☆ ☆ ☆ ☆ ☆ ☆ ☆

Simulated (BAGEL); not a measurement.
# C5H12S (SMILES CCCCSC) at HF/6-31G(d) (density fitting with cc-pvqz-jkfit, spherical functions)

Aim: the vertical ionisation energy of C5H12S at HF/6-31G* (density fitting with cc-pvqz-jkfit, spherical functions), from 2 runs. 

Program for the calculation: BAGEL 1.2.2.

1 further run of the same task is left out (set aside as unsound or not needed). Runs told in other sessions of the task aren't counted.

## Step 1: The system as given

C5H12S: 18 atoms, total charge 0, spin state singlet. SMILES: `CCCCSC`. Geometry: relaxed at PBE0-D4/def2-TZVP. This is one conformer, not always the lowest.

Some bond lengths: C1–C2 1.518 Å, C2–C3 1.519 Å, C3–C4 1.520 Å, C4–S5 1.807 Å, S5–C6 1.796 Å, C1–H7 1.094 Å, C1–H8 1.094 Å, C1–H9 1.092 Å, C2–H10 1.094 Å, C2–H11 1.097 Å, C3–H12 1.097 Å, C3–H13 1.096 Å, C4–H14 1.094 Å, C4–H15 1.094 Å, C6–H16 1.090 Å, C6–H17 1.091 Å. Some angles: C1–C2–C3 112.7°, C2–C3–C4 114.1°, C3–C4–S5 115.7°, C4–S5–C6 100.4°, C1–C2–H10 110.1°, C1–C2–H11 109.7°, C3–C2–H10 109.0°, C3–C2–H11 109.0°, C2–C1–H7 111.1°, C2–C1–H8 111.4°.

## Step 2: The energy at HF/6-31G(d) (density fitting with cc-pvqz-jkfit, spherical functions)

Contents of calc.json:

☆ ☆ ☆ ☆ ☆ ☆ ☆

Action item
Please write out the material word for word from its first line through the line holding "C5H12S: 18 atoms, total", including both, and no line past it.

Worked solution
Simulated (BAGEL); not a measurement.
# C5H12S (SMILES CCCCSC) at HF/6-31G(d) (density fitting with cc-pvqz-jkfit, spherical functions)

Aim: the vertical ionisation energy of C5H12S at HF/6-31G* (density fitting with cc-pvqz-jkfit, spherical functions), from 2 runs. 

Program for the calculation: BAGEL 1.2.2.

1 further run of the same task is left out (set aside as unsound or not needed). Runs told in other sessions of the task aren't counted.

## Step 1: The system as given

C5H12S: 18 atoms, total charge 0, spin state singlet. SMILES: `CCCCSC`. Geometry: relaxed at PBE0-D4/def2-TZVP. This is one conformer, not always the lowest.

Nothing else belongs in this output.